**Data:**
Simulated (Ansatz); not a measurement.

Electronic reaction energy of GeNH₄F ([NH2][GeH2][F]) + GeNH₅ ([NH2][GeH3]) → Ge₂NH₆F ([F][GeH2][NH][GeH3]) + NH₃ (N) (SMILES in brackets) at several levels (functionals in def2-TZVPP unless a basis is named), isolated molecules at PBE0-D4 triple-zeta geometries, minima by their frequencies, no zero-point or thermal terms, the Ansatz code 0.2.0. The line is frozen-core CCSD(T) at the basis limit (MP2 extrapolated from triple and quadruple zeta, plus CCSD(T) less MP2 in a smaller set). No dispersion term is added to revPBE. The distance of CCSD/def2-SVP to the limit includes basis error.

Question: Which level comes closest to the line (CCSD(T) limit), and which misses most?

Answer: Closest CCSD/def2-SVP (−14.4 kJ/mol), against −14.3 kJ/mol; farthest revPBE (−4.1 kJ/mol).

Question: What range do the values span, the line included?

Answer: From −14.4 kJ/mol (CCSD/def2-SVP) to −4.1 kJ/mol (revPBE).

**Activity:**
Exactly as they appear above, write out all of the lines.

**Task solution:**
Simulated (Ansatz); not a measurement.

Electronic reaction energy of GeNH₄F ([NH2][GeH2][F]) + GeNH₅ ([NH2][GeH3]) → Ge₂NH₆F ([F][GeH2][NH][GeH3]) + NH₃ (N) (SMILES in brackets) at several levels (functionals in def2-TZVPP unless a basis is named), isolated molecules at PBE0-D4 triple-zeta geometries, minima by their frequencies, no zero-point or thermal terms, the Ansatz code 0.2.0. The line is frozen-core CCSD(T) at the basis limit (MP2 extrapolated from triple and quadruple zeta, plus CCSD(T) less MP2 in a smaller set). No dispersion term is added to revPBE. The distance of CCSD/def2-SVP to the limit includes basis error.

Question: Which level comes closest to the line (CCSD(T) limit), and which misses most?

Answer: Closest CCSD/def2-SVP (−14.4 kJ/mol), against −14.3 kJ/mol; farthest revPBE (−4.1 kJ/mol).

Question: What range do the values span, the line included?

Answer: From −14.4 kJ/mol (CCSD/def2-SVP) to −4.1 kJ/mol (revPBE).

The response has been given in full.